BRIEF: Repeat exactly, and only, the lines below starting at the line that contains "Charge 0, spin multiplicity 1." and ending at the line that contains "ΔE is the electronic", inclusive of both.

RECORDS SUPPLIED:
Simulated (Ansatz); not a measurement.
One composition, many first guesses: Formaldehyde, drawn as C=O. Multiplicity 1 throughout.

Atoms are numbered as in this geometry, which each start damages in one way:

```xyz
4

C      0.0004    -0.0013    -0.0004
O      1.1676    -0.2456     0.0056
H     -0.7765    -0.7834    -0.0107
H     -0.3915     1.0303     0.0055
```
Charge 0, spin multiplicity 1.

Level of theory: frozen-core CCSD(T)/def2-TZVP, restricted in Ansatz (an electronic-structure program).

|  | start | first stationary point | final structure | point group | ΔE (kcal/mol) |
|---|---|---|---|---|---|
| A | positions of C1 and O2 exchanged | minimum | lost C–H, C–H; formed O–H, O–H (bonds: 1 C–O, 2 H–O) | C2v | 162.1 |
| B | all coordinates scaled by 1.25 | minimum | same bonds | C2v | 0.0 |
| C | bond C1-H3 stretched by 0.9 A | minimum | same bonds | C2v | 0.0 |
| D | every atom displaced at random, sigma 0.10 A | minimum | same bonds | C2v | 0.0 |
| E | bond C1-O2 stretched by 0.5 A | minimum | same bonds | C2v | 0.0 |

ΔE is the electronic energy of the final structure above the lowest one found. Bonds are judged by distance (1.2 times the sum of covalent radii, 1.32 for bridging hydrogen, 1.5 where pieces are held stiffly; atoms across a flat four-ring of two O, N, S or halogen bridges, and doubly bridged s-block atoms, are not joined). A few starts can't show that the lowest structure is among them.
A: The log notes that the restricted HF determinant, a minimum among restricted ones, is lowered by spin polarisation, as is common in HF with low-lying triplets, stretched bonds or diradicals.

RESPONSE BOX:
Charge 0, spin multiplicity 1.

Level of theory: frozen-core CCSD(T)/def2-TZVP, restricted in Ansatz (an electronic-structure program).

|  | start | first stationary point | final structure | point group | ΔE (kcal/mol) |
|---|---|---|---|---|---|
| A | positions of C1 and O2 exchanged | minimum | lost C–H, C–H; formed O–H, O–H (bonds: 1 C–O, 2 H–O) | C2v | 162.1 |
| B | all coordinates scaled by 1.25 | minimum | same bonds | C2v | 0.0 |
| C | bond C1-H3 stretched by 0.9 A | minimum | same bonds | C2v | 0.0 |
| D | every atom displaced at random, sigma 0.10 A | minimum | same bonds | C2v | 0.0 |
| E | bond C1-O2 stretched by 0.5 A | minimum | same bonds | C2v | 0.0 |

ΔE is the electronic energy of the final structure above the lowest one found. Bonds are judged by distance (1.2 times the sum of covalent radii, 1.32 for bridging hydrogen, 1.5 where pieces are held stiffly; atoms across a flat four-ring of two O, N, S or halogen bridges, and doubly bridged s-block atoms, are not joined). A few starts can't show that the lowest structure is among them.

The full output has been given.